Listed entries:
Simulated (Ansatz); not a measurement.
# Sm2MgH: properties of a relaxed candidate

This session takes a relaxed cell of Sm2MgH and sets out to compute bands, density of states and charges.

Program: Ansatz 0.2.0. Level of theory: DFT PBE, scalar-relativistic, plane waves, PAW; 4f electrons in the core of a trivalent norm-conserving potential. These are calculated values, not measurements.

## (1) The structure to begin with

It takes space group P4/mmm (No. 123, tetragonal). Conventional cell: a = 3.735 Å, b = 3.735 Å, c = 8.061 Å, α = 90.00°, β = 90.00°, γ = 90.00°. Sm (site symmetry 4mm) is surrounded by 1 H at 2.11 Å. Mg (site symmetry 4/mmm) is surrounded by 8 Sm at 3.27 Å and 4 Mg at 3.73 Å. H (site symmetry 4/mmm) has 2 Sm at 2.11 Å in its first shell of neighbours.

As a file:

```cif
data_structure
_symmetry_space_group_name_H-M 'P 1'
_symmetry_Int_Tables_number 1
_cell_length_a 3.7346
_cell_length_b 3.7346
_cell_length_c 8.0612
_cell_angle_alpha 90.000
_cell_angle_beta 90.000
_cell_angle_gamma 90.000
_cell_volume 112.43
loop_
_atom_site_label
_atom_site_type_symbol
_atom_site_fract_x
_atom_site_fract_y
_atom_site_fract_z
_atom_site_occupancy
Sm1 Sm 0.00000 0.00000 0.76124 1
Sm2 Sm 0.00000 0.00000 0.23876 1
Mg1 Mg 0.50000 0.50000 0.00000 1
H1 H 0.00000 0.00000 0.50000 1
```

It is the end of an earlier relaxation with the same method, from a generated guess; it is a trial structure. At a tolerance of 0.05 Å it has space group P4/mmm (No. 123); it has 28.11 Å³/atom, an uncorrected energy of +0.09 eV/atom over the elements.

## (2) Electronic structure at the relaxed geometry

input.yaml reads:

Work request:
Transcribe the records above exactly, beginning at the line that contains "## (1) The structure to begin with" and ending with the line that contains "## (2) Electronic", both included, and nothing else.

Exercise solution:
## (1) The structure to begin with

It takes space group P4/mmm (No. 123, tetragonal). Conventional cell: a = 3.735 Å, b = 3.735 Å, c = 8.061 Å, α = 90.00°, β = 90.00°, γ = 90.00°. Sm (site symmetry 4mm) is surrounded by 1 H at 2.11 Å. Mg (site symmetry 4/mmm) is surrounded by 8 Sm at 3.27 Å and 4 Mg at 3.73 Å. H (site symmetry 4/mmm) has 2 Sm at 2.11 Å in its first shell of neighbours.

As a file:

```cif
data_structure
_symmetry_space_group_name_H-M 'P 1'
_symmetry_Int_Tables_number 1
_cell_length_a 3.7346
_cell_length_b 3.7346
_cell_length_c 8.0612
_cell_angle_alpha 90.000
_cell_angle_beta 90.000
_cell_angle_gamma 90.000
_cell_volume 112.43
loop_
_atom_site_label
_atom_site_type_symbol
_atom_site_fract_x
_atom_site_fract_y
_atom_site_fract_z
_atom_site_occupancy
Sm1 Sm 0.00000 0.00000 0.76124 1
Sm2 Sm 0.00000 0.00000 0.23876 1
Mg1 Mg 0.50000 0.50000 0.00000 1
H1 H 0.00000 0.00000 0.50000 1
```

It is the end of an earlier relaxation with the same method, from a generated guess; it is a trial structure. At a tolerance of 0.05 Å it has space group P4/mmm (No. 123); it has 28.11 Å³/atom, an uncorrected energy of +0.09 eV/atom over the elements.

## (2) Electronic structure at the relaxed geometry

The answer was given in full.